• Material provided:
....

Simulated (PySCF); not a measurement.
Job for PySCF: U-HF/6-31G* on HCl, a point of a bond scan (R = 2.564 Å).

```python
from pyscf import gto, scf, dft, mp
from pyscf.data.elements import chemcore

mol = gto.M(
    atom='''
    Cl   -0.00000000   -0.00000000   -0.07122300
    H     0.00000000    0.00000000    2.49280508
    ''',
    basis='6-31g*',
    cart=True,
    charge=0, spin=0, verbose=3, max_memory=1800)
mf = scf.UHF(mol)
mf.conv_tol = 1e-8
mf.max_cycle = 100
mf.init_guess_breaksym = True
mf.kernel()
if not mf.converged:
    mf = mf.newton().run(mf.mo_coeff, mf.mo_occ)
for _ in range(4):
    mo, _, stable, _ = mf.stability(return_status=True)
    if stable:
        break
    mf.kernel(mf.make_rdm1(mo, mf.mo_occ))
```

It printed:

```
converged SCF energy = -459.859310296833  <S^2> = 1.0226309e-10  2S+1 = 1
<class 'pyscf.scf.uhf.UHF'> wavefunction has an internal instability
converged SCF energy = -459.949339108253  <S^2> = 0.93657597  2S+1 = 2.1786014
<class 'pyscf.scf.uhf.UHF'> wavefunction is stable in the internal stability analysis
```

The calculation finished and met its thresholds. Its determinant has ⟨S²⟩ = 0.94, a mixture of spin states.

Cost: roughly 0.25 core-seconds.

....

• Assignment:
Beginning with the very first line of the records above, please retype each line through the one that has "The calculation finished", and add nothing.

• Answer box:
Simulated (PySCF); not a measurement.
Job for PySCF: U-HF/6-31G* on HCl, a point of a bond scan (R = 2.564 Å).

```python
from pyscf import gto, scf, dft, mp
from pyscf.data.elements import chemcore

mol = gto.M(
    atom='''
    Cl   -0.00000000   -0.00000000   -0.07122300
    H     0.00000000    0.00000000    2.49280508
    ''',
    basis='6-31g*',
    cart=True,
    charge=0, spin=0, verbose=3, max_memory=1800)
mf = scf.UHF(mol)
mf.conv_tol = 1e-8
mf.max_cycle = 100
mf.init_guess_breaksym = True
mf.kernel()
if not mf.converged:
    mf = mf.newton().run(mf.mo_coeff, mf.mo_occ)
for _ in range(4):
    mo, _, stable, _ = mf.stability(return_status=True)
    if stable:
        break
    mf.kernel(mf.make_rdm1(mo, mf.mo_occ))
```

It printed:

```
converged SCF energy = -459.859310296833  <S^2> = 1.0226309e-10  2S+1 = 1
<class 'pyscf.scf.uhf.UHF'> wavefunction has an internal instability
converged SCF energy = -459.949339108253  <S^2> = 0.93657597  2S+1 = 2.1786014
<class 'pyscf.scf.uhf.UHF'> wavefunction is stable in the internal stability analysis
```

The calculation finished and met its thresholds. Its determinant has ⟨S²⟩ = 0.94, a mixture of spin states.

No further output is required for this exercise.